- **Dataset entries**
*** Block opens ***

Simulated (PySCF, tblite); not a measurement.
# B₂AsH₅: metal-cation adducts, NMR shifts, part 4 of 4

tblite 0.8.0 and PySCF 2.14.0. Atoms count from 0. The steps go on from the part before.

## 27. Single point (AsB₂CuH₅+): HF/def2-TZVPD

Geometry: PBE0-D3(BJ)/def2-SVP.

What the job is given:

*** Block closes ***

- **Task item**
Using the entries above, please restate each one word for word.

- **Your solution**
Simulated (PySCF, tblite); not a measurement.
# B₂AsH₅: metal-cation adducts, NMR shifts, part 4 of 4

tblite 0.8.0 and PySCF 2.14.0. Atoms count from 0. The steps go on from the part before.

## 27. Single point (AsB₂CuH₅+): HF/def2-TZVPD

Geometry: PBE0-D3(BJ)/def2-SVP.

What the job is given:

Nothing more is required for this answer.